::::::

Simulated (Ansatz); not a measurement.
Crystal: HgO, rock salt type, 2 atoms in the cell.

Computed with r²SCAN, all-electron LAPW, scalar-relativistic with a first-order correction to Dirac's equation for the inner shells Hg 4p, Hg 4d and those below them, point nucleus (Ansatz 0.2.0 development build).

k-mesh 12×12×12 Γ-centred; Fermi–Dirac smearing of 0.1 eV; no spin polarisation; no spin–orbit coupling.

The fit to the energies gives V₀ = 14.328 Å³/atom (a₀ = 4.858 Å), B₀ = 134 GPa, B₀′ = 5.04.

::::::

Action item:
Give the records back in full, word for word.

Exercise response:
Simulated (Ansatz); not a measurement.
Crystal: HgO, rock salt type, 2 atoms in the cell.

Computed with r²SCAN, all-electron LAPW, scalar-relativistic with a first-order correction to Dirac's equation for the inner shells Hg 4p, Hg 4d and those below them, point nucleus (Ansatz 0.2.0 development build).

k-mesh 12×12×12 Γ-centred; Fermi–Dirac smearing of 0.1 eV; no spin polarisation; no spin–orbit coupling.

The fit to the energies gives V₀ = 14.328 Å³/atom (a₀ = 4.858 Å), B₀ = 134 GPa, B₀′ = 5.04.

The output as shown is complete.